- Information supplied
»»
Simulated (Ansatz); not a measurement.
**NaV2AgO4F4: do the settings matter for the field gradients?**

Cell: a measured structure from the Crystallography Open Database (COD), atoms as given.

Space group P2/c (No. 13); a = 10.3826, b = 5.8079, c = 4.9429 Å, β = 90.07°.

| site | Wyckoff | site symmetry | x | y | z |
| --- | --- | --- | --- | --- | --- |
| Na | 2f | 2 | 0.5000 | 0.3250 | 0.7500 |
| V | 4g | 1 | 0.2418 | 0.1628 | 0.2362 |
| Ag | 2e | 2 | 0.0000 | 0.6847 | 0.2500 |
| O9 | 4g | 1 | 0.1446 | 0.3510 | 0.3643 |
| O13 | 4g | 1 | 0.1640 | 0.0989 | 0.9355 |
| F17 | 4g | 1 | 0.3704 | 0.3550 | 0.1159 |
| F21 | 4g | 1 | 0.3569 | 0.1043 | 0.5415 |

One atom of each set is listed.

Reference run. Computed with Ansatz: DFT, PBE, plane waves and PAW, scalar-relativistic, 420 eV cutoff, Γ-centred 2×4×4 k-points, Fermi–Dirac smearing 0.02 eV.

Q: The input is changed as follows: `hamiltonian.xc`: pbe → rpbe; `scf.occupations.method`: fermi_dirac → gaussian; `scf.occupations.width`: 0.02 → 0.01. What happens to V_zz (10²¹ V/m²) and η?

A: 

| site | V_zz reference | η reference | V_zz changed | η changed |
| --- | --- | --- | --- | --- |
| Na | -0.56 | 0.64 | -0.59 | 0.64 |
««

- Work order
Would you please repeat the entire listing, line for line?

- Task answer
Simulated (Ansatz); not a measurement.
**NaV2AgO4F4: do the settings matter for the field gradients?**

Cell: a measured structure from the Crystallography Open Database (COD), atoms as given.

Space group P2/c (No. 13); a = 10.3826, b = 5.8079, c = 4.9429 Å, β = 90.07°.

| site | Wyckoff | site symmetry | x | y | z |
| --- | --- | --- | --- | --- | --- |
| Na | 2f | 2 | 0.5000 | 0.3250 | 0.7500 |
| V | 4g | 1 | 0.2418 | 0.1628 | 0.2362 |
| Ag | 2e | 2 | 0.0000 | 0.6847 | 0.2500 |
| O9 | 4g | 1 | 0.1446 | 0.3510 | 0.3643 |
| O13 | 4g | 1 | 0.1640 | 0.0989 | 0.9355 |
| F17 | 4g | 1 | 0.3704 | 0.3550 | 0.1159 |
| F21 | 4g | 1 | 0.3569 | 0.1043 | 0.5415 |

One atom of each set is listed.

Reference run. Computed with Ansatz: DFT, PBE, plane waves and PAW, scalar-relativistic, 420 eV cutoff, Γ-centred 2×4×4 k-points, Fermi–Dirac smearing 0.02 eV.

Q: The input is changed as follows: `hamiltonian.xc`: pbe → rpbe; `scf.occupations.method`: fermi_dirac → gaussian; `scf.occupations.width`: 0.02 → 0.01. What happens to V_zz (10²¹ V/m²) and η?

A: 

| site | V_zz reference | η reference | V_zz changed | η changed |
| --- | --- | --- | --- | --- |
| Na | -0.56 | 0.64 | -0.59 | 0.64 |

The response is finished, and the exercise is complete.